• **Data**
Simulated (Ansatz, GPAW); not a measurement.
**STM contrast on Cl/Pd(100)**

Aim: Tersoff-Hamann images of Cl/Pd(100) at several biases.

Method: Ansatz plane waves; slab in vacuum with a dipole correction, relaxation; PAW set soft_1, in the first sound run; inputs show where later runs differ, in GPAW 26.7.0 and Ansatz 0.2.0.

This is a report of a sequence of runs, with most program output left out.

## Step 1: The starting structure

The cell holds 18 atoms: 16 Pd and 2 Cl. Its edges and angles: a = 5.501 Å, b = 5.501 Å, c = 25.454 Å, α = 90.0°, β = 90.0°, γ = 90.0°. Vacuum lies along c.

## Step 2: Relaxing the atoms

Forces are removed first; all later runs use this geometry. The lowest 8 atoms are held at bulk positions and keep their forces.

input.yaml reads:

• **Assigned task**
Quote the listing above, but only from the line that shows "## Step 1: The starting structure" through the line that shows "Forces are removed".

• **Answer space**
## Step 1: The starting structure

The cell holds 18 atoms: 16 Pd and 2 Cl. Its edges and angles: a = 5.501 Å, b = 5.501 Å, c = 25.454 Å, α = 90.0°, β = 90.0°, γ = 90.0°. Vacuum lies along c.

## Step 2: Relaxing the atoms

Forces are removed first; all later runs use this geometry. The lowest 8 atoms are held at bulk positions and keep their forces.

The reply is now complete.